___
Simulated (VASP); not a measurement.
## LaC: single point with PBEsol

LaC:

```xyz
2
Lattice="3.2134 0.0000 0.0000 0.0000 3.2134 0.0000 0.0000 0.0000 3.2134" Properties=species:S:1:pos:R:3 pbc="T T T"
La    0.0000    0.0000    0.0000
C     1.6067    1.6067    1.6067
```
___

### Activity:
Exactly as written, reproduce the whole listing.

### Answer section:
Simulated (VASP); not a measurement.
## LaC: single point with PBEsol

LaC:

```xyz
2
Lattice="3.2134 0.0000 0.0000 0.0000 3.2134 0.0000 0.0000 0.0000 3.2134" Properties=species:S:1:pos:R:3 pbc="T T T"
La    0.0000    0.0000    0.0000
C     1.6067    1.6067    1.6067
```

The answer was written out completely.